Only the first line of the listing and the lines after it, up to and including the one containing "-2639.7947 eV |", should be retyped exactly.

-------
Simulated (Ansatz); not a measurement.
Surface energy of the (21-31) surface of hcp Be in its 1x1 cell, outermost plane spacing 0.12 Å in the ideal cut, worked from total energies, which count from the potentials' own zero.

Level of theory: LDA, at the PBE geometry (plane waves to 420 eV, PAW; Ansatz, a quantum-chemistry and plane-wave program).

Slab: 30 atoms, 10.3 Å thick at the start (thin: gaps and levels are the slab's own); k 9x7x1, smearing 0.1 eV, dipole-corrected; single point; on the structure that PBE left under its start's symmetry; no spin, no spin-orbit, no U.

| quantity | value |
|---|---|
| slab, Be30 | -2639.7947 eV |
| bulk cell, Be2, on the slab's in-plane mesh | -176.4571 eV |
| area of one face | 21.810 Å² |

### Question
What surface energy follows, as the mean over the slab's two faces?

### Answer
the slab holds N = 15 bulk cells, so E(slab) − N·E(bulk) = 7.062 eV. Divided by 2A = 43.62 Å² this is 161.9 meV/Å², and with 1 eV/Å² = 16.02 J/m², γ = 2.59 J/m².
-------

* _Task solution_
Simulated (Ansatz); not a measurement.
Surface energy of the (21-31) surface of hcp Be in its 1x1 cell, outermost plane spacing 0.12 Å in the ideal cut, worked from total energies, which count from the potentials' own zero.

Level of theory: LDA, at the PBE geometry (plane waves to 420 eV, PAW; Ansatz, a quantum-chemistry and plane-wave program).

Slab: 30 atoms, 10.3 Å thick at the start (thin: gaps and levels are the slab's own); k 9x7x1, smearing 0.1 eV, dipole-corrected; single point; on the structure that PBE left under its start's symmetry; no spin, no spin-orbit, no U.

| quantity | value |
|---|---|
| slab, Be30 | -2639.7947 eV |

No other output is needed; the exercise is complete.